**WORK ITEM**
Beneath this task are records; print exactly the stretch of them from the line with "### Question" through the line with "The first step", both ends included.

******
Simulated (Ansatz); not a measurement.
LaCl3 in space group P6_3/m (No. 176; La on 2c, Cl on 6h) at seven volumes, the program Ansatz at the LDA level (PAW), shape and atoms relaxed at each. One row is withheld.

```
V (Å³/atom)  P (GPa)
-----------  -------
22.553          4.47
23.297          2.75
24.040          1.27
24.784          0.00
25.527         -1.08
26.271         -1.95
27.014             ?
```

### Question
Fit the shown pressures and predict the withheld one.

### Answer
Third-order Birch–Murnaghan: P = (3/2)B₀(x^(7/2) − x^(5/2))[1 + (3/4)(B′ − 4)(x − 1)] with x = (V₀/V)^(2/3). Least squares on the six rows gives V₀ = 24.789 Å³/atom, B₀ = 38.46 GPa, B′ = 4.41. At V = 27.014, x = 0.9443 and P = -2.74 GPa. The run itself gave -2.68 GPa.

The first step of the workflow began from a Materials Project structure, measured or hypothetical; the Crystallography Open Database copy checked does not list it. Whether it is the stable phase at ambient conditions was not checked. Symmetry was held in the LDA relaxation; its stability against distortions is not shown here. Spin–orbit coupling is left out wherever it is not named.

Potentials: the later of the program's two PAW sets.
******

**ANSWER AREA**
### Question
Fit the shown pressures and predict the withheld one.

### Answer
Third-order Birch–Murnaghan: P = (3/2)B₀(x^(7/2) − x^(5/2))[1 + (3/4)(B′ − 4)(x − 1)] with x = (V₀/V)^(2/3). Least squares on the six rows gives V₀ = 24.789 Å³/atom, B₀ = 38.46 GPa, B′ = 4.41. At V = 27.014, x = 0.9443 and P = -2.74 GPa. The run itself gave -2.68 GPa.

The first step of the workflow began from a Materials Project structure, measured or hypothetical; the Crystallography Open Database copy checked does not list it. Whether it is the stable phase at ambient conditions was not checked. Symmetry was held in the LDA relaxation; its stability against distortions is not shown here. Spin–orbit coupling is left out wherever it is not named.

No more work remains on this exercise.